■ Extracted entries:
════════

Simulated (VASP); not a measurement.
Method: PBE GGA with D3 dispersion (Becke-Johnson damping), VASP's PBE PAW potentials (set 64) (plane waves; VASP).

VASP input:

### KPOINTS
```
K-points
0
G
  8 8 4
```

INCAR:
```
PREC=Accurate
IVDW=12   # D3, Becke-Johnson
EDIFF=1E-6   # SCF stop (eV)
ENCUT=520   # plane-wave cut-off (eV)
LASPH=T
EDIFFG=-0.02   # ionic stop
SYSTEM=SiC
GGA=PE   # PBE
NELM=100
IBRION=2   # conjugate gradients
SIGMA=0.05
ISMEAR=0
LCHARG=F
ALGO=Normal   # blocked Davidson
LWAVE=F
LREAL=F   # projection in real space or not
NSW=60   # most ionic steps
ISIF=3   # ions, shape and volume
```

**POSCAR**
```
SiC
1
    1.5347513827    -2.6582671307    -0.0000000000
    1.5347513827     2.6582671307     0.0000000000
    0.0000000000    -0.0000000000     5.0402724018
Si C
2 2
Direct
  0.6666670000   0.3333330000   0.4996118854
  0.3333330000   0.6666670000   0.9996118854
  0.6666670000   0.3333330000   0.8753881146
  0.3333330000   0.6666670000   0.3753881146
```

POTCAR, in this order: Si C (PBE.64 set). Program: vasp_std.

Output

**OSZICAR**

════════

Set down the entries again, exactly as they stand above.

■ Response box:
Simulated (VASP); not a measurement.
Method: PBE GGA with D3 dispersion (Becke-Johnson damping), VASP's PBE PAW potentials (set 64) (plane waves; VASP).

VASP input:

### KPOINTS
```
K-points
0
G
  8 8 4
```

INCAR:
```
PREC=Accurate
IVDW=12   # D3, Becke-Johnson
EDIFF=1E-6   # SCF stop (eV)
ENCUT=520   # plane-wave cut-off (eV)
LASPH=T
EDIFFG=-0.02   # ionic stop
SYSTEM=SiC
GGA=PE   # PBE
NELM=100
IBRION=2   # conjugate gradients
SIGMA=0.05
ISMEAR=0
LCHARG=F
ALGO=Normal   # blocked Davidson
LWAVE=F
LREAL=F   # projection in real space or not
NSW=60   # most ionic steps
ISIF=3   # ions, shape and volume
```

**POSCAR**
```
SiC
1
    1.5347513827    -2.6582671307    -0.0000000000
    1.5347513827     2.6582671307     0.0000000000
    0.0000000000    -0.0000000000     5.0402724018
Si C
2 2
Direct
  0.6666670000   0.3333330000   0.4996118854
  0.3333330000   0.6666670000   0.9996118854
  0.6666670000   0.3333330000   0.8753881146
  0.3333330000   0.6666670000   0.3753881146
```

POTCAR, in this order: Si C (PBE.64 set). Program: vasp_std.

Output

**OSZICAR**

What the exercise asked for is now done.